◆ Entries provided ◆
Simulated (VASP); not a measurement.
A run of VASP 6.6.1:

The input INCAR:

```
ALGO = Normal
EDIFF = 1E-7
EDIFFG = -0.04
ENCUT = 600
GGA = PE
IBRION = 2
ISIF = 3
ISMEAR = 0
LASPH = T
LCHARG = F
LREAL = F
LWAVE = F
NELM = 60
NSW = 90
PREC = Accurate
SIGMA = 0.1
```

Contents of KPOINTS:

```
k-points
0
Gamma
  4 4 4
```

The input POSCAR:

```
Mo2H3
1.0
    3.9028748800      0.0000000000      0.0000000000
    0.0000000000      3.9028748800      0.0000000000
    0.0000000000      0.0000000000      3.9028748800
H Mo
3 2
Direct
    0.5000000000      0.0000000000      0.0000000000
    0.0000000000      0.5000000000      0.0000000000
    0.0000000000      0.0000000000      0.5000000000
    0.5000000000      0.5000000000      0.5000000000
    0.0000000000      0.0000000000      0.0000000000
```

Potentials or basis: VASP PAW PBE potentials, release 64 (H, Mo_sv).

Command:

◆ Activity ◆
Beginning with the line that has "A run of VASP" and ending with the line that has "Potentials or basis: VASP", set down the lines above exactly and include no others.

◆ Result ◆
A run of VASP 6.6.1:

The input INCAR:

```
ALGO = Normal
EDIFF = 1E-7
EDIFFG = -0.04
ENCUT = 600
GGA = PE
IBRION = 2
ISIF = 3
ISMEAR = 0
LASPH = T
LCHARG = F
LREAL = F
LWAVE = F
NELM = 60
NSW = 90
PREC = Accurate
SIGMA = 0.1
```

Contents of KPOINTS:

```
k-points
0
Gamma
  4 4 4
```

The input POSCAR:

```
Mo2H3
1.0
    3.9028748800      0.0000000000      0.0000000000
    0.0000000000      3.9028748800      0.0000000000
    0.0000000000      0.0000000000      3.9028748800
H Mo
3 2
Direct
    0.5000000000      0.0000000000      0.0000000000
    0.0000000000      0.5000000000      0.0000000000
    0.0000000000      0.0000000000      0.5000000000
    0.5000000000      0.5000000000      0.5000000000
    0.0000000000      0.0000000000      0.0000000000
```

Potentials or basis: VASP PAW PBE potentials, release 64 (H, Mo_sv).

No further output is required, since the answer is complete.